Start of Data for analysis

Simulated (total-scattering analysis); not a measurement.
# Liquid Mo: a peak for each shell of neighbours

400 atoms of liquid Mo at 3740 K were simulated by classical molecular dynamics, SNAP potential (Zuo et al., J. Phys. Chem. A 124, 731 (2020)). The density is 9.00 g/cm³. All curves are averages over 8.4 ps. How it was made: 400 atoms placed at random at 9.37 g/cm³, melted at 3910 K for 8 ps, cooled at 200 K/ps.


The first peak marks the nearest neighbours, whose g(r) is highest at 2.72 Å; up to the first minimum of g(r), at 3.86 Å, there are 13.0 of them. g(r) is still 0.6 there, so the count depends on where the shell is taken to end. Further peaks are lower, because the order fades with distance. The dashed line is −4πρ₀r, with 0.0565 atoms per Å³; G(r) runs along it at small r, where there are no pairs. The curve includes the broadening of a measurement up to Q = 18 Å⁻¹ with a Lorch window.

End of Data for analysis

Work item
Transcribe, exactly and without additions, the lines of the records above, beginning with the line that contains "# Liquid Mo: a" and ending with the line that contains "400 atoms of", both included.

Task response
# Liquid Mo: a peak for each shell of neighbours

400 atoms of liquid Mo at 3740 K were simulated by classical molecular dynamics, SNAP potential (Zuo et al., J. Phys. Chem. A 124, 731 (2020)). The density is 9.00 g/cm³. All curves are averages over 8.4 ps. How it was made: 400 atoms placed at random at 9.37 g/cm³, melted at 3910 K for 8 ps, cooled at 200 K/ps.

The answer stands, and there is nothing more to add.